Dataset excerpts.
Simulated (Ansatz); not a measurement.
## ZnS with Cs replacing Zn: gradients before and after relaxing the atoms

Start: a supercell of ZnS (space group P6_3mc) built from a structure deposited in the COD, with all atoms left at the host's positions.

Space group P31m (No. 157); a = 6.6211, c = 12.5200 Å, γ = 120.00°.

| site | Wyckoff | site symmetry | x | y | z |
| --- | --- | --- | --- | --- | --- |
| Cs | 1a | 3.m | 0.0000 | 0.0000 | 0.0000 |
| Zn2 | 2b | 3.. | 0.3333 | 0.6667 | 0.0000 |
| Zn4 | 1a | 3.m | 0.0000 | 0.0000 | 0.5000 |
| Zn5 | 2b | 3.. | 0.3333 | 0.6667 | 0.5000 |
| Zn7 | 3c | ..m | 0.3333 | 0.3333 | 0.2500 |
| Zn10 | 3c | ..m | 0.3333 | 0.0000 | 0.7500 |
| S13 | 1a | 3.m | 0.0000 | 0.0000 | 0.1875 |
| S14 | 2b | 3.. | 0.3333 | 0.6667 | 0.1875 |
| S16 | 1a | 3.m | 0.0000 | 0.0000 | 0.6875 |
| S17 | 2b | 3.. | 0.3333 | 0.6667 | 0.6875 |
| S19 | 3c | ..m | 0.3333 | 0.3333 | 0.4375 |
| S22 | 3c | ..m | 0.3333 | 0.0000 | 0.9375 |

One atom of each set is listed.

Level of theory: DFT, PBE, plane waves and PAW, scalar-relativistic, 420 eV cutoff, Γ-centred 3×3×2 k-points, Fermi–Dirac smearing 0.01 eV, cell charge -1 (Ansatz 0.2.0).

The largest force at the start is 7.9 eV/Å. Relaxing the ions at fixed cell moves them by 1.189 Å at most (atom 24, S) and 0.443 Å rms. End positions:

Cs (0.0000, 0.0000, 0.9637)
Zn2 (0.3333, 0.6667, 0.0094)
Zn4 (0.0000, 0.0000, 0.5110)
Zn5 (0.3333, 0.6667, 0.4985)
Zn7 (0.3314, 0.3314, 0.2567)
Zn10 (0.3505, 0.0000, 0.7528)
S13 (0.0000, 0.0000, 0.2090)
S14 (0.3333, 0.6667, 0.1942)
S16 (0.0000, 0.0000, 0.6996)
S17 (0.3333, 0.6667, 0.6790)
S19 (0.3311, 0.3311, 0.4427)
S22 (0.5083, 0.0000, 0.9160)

Assignment.
Print only what lies in the material above starting at the line with "Zn7 (0.3314, 0.3314, 0.2567)" and ending at the line with "S19 (0.3311, 0.3311, 0.4427)", every line exactly as given.

Answer box.
Zn7 (0.3314, 0.3314, 0.2567)
Zn10 (0.3505, 0.0000, 0.7528)
S13 (0.0000, 0.0000, 0.2090)
S14 (0.3333, 0.6667, 0.1942)
S16 (0.0000, 0.0000, 0.6996)
S17 (0.3333, 0.6667, 0.6790)
S19 (0.3311, 0.3311, 0.4427)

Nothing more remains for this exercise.